■ **Record extracts**
Segment Open

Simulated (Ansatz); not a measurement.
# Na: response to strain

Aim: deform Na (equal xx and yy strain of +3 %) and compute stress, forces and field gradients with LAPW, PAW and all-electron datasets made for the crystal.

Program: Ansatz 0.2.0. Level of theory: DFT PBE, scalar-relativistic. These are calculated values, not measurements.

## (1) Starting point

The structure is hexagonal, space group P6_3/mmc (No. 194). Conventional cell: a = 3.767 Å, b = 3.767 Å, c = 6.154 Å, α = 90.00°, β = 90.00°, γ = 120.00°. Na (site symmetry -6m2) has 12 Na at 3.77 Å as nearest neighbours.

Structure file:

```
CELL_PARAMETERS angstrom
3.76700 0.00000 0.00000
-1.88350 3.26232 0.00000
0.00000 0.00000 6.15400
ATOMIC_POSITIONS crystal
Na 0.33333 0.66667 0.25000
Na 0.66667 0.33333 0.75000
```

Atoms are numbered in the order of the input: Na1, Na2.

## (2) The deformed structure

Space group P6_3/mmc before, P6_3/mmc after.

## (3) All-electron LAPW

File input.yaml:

Segment Closed

■ **Assignment**
Return an exact copy of the listing above, complete in every line.

■ **Answer space**
Simulated (Ansatz); not a measurement.
# Na: response to strain

Aim: deform Na (equal xx and yy strain of +3 %) and compute stress, forces and field gradients with LAPW, PAW and all-electron datasets made for the crystal.

Program: Ansatz 0.2.0. Level of theory: DFT PBE, scalar-relativistic. These are calculated values, not measurements.

## (1) Starting point

The structure is hexagonal, space group P6_3/mmc (No. 194). Conventional cell: a = 3.767 Å, b = 3.767 Å, c = 6.154 Å, α = 90.00°, β = 90.00°, γ = 120.00°. Na (site symmetry -6m2) has 12 Na at 3.77 Å as nearest neighbours.

Structure file:

```
CELL_PARAMETERS angstrom
3.76700 0.00000 0.00000
-1.88350 3.26232 0.00000
0.00000 0.00000 6.15400
ATOMIC_POSITIONS crystal
Na 0.33333 0.66667 0.25000
Na 0.66667 0.33333 0.75000
```

Atoms are numbered in the order of the input: Na1, Na2.

## (2) The deformed structure

Space group P6_3/mmc before, P6_3/mmc after.

## (3) All-electron LAPW

File input.yaml:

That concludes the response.